**SUPPLIED RECORDS:**
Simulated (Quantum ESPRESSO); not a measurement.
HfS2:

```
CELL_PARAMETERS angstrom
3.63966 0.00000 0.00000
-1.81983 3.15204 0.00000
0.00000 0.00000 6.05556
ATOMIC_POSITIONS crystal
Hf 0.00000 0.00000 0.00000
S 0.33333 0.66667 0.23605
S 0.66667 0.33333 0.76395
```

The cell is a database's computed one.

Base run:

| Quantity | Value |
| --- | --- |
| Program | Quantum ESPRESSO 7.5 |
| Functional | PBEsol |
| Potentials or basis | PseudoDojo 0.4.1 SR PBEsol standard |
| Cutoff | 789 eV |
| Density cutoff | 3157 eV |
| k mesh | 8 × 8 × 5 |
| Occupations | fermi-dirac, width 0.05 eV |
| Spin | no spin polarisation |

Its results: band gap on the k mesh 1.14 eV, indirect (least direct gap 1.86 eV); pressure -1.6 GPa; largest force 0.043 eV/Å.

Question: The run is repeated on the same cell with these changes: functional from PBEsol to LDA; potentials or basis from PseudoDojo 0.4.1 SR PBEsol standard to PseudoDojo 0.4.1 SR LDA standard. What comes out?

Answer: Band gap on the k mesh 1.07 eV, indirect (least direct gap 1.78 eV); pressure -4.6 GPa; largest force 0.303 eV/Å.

**BRIEF:**
The whole listing above should be copied out exactly, line by line.

**ANSWER SECTION:**
Simulated (Quantum ESPRESSO); not a measurement.
HfS2:

```
CELL_PARAMETERS angstrom
3.63966 0.00000 0.00000
-1.81983 3.15204 0.00000
0.00000 0.00000 6.05556
ATOMIC_POSITIONS crystal
Hf 0.00000 0.00000 0.00000
S 0.33333 0.66667 0.23605
S 0.66667 0.33333 0.76395
```

The cell is a database's computed one.

Base run:

| Quantity | Value |
| --- | --- |
| Program | Quantum ESPRESSO 7.5 |
| Functional | PBEsol |
| Potentials or basis | PseudoDojo 0.4.1 SR PBEsol standard |
| Cutoff | 789 eV |
| Density cutoff | 3157 eV |
| k mesh | 8 × 8 × 5 |
| Occupations | fermi-dirac, width 0.05 eV |
| Spin | no spin polarisation |

Its results: band gap on the k mesh 1.14 eV, indirect (least direct gap 1.86 eV); pressure -1.6 GPa; largest force 0.043 eV/Å.

Question: The run is repeated on the same cell with these changes: functional from PBEsol to LDA; potentials or basis from PseudoDojo 0.4.1 SR PBEsol standard to PseudoDojo 0.4.1 SR LDA standard. What comes out?

Answer: Band gap on the k mesh 1.07 eV, indirect (least direct gap 1.78 eV); pressure -4.6 GPa; largest force 0.303 eV/Å.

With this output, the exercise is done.